_Work order_
The answer must be an exact reproduction of the lines from the start of the records below through the line containing "8.02 | 3.69 |", and nothing more.

Extracted records: Begin

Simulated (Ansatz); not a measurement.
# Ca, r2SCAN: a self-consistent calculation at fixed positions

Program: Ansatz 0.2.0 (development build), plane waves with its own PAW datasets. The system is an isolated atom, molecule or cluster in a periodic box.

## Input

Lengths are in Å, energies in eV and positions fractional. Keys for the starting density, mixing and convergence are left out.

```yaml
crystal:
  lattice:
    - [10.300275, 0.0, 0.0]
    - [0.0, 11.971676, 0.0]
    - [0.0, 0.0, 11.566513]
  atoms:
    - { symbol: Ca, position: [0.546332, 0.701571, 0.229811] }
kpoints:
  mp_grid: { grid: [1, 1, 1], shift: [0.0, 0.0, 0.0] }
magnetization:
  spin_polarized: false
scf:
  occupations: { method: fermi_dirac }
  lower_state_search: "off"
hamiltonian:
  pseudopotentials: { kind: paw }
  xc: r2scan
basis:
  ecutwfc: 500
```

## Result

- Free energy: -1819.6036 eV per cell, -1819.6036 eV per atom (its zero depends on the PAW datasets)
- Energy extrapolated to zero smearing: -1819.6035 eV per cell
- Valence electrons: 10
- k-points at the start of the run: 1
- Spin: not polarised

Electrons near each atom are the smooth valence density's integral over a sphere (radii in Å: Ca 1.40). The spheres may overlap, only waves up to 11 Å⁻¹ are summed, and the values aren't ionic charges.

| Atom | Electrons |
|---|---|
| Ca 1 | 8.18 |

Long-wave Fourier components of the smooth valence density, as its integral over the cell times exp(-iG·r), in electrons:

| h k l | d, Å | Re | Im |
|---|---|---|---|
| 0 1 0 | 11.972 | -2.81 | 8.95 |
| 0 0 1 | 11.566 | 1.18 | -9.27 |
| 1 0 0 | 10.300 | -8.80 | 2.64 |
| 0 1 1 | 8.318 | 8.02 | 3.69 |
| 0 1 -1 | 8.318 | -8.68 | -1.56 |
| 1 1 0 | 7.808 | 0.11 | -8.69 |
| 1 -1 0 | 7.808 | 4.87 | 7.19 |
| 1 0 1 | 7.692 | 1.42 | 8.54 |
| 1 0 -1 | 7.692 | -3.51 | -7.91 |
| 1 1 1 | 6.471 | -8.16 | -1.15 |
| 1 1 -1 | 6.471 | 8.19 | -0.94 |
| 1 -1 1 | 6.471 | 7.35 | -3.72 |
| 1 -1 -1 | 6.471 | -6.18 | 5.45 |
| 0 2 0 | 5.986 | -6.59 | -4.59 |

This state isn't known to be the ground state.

Extracted records: End

_Task answer_
Simulated (Ansatz); not a measurement.
# Ca, r2SCAN: a self-consistent calculation at fixed positions

Program: Ansatz 0.2.0 (development build), plane waves with its own PAW datasets. The system is an isolated atom, molecule or cluster in a periodic box.

## Input

Lengths are in Å, energies in eV and positions fractional. Keys for the starting density, mixing and convergence are left out.

```yaml
crystal:
  lattice:
    - [10.300275, 0.0, 0.0]
    - [0.0, 11.971676, 0.0]
    - [0.0, 0.0, 11.566513]
  atoms:
    - { symbol: Ca, position: [0.546332, 0.701571, 0.229811] }
kpoints:
  mp_grid: { grid: [1, 1, 1], shift: [0.0, 0.0, 0.0] }
magnetization:
  spin_polarized: false
scf:
  occupations: { method: fermi_dirac }
  lower_state_search: "off"
hamiltonian:
  pseudopotentials: { kind: paw }
  xc: r2scan
basis:
  ecutwfc: 500
```

## Result

- Free energy: -1819.6036 eV per cell, -1819.6036 eV per atom (its zero depends on the PAW datasets)
- Energy extrapolated to zero smearing: -1819.6035 eV per cell
- Valence electrons: 10
- k-points at the start of the run: 1
- Spin: not polarised

Electrons near each atom are the smooth valence density's integral over a sphere (radii in Å: Ca 1.40). The spheres may overlap, only waves up to 11 Å⁻¹ are summed, and the values aren't ionic charges.

| Atom | Electrons |
|---|---|
| Ca 1 | 8.18 |

Long-wave Fourier components of the smooth valence density, as its integral over the cell times exp(-iG·r), in electrons:

| h k l | d, Å | Re | Im |
|---|---|---|---|
| 0 1 0 | 11.972 | -2.81 | 8.95 |
| 0 0 1 | 11.566 | 1.18 | -9.27 |
| 1 0 0 | 10.300 | -8.80 | 2.64 |
| 0 1 1 | 8.318 | 8.02 | 3.69 |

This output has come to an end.